Required action: Print the whole listing, unchanged.

Provided data:
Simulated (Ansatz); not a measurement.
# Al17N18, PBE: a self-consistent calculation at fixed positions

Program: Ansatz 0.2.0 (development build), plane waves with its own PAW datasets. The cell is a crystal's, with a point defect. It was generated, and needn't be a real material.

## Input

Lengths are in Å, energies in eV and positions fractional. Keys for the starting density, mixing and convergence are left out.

Worked solution:
Simulated (Ansatz); not a measurement.
# Al17N18, PBE: a self-consistent calculation at fixed positions

Program: Ansatz 0.2.0 (development build), plane waves with its own PAW datasets. The cell is a crystal's, with a point defect. It was generated, and needn't be a real material.

## Input

Lengths are in Å, energies in eV and positions fractional. Keys for the starting density, mixing and convergence are left out.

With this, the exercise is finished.